[WORK TASK] The response must consist of every record, restated word for word.

+ + + +

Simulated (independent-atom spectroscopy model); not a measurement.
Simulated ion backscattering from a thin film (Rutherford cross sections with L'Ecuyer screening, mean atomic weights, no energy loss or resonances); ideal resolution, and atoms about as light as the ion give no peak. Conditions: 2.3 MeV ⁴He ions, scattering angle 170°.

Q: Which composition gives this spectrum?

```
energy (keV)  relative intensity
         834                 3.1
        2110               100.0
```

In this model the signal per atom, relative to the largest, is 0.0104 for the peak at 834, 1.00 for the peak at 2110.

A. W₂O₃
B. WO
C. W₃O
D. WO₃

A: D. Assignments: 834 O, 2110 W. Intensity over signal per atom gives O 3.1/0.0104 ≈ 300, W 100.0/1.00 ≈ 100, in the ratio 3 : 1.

+ + + +

[TASK RESULT]
Simulated (independent-atom spectroscopy model); not a measurement.
Simulated ion backscattering from a thin film (Rutherford cross sections with L'Ecuyer screening, mean atomic weights, no energy loss or resonances); ideal resolution, and atoms about as light as the ion give no peak. Conditions: 2.3 MeV ⁴He ions, scattering angle 170°.

Q: Which composition gives this spectrum?

```
energy (keV)  relative intensity
         834                 3.1
        2110               100.0
```

In this model the signal per atom, relative to the largest, is 0.0104 for the peak at 834, 1.00 for the peak at 2110.

A. W₂O₃
B. WO
C. W₃O
D. WO₃

A: D. Assignments: 834 O, 2110 W. Intensity over signal per atom gives O 3.1/0.0104 ≈ 300, W 100.0/1.00 ≈ 100, in the ratio 3 : 1.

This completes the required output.